[PROVIDED MATERIAL]:
== Segment start ==
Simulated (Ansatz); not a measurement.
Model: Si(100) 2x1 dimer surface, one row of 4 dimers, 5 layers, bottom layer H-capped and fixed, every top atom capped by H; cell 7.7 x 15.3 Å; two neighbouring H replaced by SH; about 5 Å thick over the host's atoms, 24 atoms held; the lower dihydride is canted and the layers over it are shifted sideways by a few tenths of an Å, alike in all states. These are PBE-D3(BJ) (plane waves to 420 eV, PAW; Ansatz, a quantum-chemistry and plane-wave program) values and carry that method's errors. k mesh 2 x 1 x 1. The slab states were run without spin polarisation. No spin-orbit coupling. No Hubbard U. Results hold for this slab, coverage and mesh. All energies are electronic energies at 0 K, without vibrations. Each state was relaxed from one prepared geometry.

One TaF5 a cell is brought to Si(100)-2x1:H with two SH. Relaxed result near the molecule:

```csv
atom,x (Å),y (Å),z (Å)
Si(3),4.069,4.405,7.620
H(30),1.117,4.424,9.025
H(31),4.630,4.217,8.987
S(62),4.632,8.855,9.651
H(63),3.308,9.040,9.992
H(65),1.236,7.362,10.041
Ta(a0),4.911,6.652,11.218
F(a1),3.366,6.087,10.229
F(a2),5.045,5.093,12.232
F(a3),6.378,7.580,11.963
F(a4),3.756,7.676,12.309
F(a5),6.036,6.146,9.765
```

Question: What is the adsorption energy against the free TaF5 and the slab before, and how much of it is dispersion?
== Segment end ==

[WORK INSTRUCTION]: What is needed here is an exact reproduction of all the entries.

[EXPECTED ANSWER]:
Simulated (Ansatz); not a measurement.
Model: Si(100) 2x1 dimer surface, one row of 4 dimers, 5 layers, bottom layer H-capped and fixed, every top atom capped by H; cell 7.7 x 15.3 Å; two neighbouring H replaced by SH; about 5 Å thick over the host's atoms, 24 atoms held; the lower dihydride is canted and the layers over it are shifted sideways by a few tenths of an Å, alike in all states. These are PBE-D3(BJ) (plane waves to 420 eV, PAW; Ansatz, a quantum-chemistry and plane-wave program) values and carry that method's errors. k mesh 2 x 1 x 1. The slab states were run without spin polarisation. No spin-orbit coupling. No Hubbard U. Results hold for this slab, coverage and mesh. All energies are electronic energies at 0 K, without vibrations. Each state was relaxed from one prepared geometry.

One TaF5 a cell is brought to Si(100)-2x1:H with two SH. Relaxed result near the molecule:

```csv
atom,x (Å),y (Å),z (Å)
Si(3),4.069,4.405,7.620
H(30),1.117,4.424,9.025
H(31),4.630,4.217,8.987
S(62),4.632,8.855,9.651
H(63),3.308,9.040,9.992
H(65),1.236,7.362,10.041
Ta(a0),4.911,6.652,11.218
F(a1),3.366,6.087,10.229
F(a2),5.045,5.093,12.232
F(a3),6.378,7.580,11.963
F(a4),3.756,7.676,12.309
F(a5),6.036,6.146,9.765
```

Question: What is the adsorption energy against the free TaF5 and the slab before, and how much of it is dispersion?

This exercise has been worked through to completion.